## Assigned task
The whole listing is to be set down again without alteration.

Listed entries START

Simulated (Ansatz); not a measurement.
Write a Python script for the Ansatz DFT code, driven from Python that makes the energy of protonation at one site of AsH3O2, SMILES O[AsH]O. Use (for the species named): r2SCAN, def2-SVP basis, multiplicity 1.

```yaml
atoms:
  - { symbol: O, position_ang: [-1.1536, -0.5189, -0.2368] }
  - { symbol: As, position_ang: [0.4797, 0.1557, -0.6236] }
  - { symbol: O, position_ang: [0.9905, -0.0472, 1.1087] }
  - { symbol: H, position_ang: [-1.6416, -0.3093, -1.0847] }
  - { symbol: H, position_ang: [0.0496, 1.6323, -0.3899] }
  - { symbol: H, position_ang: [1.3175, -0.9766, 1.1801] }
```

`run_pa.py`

Listed entries END

## Written answer
Simulated (Ansatz); not a measurement.
Write a Python script for the Ansatz DFT code, driven from Python that makes the energy of protonation at one site of AsH3O2, SMILES O[AsH]O. Use (for the species named): r2SCAN, def2-SVP basis, multiplicity 1.

```yaml
atoms:
  - { symbol: O, position_ang: [-1.1536, -0.5189, -0.2368] }
  - { symbol: As, position_ang: [0.4797, 0.1557, -0.6236] }
  - { symbol: O, position_ang: [0.9905, -0.0472, 1.1087] }
  - { symbol: H, position_ang: [-1.6416, -0.3093, -1.0847] }
  - { symbol: H, position_ang: [0.0496, 1.6323, -0.3899] }
  - { symbol: H, position_ang: [1.3175, -0.9766, 1.1801] }
```

`run_pa.py`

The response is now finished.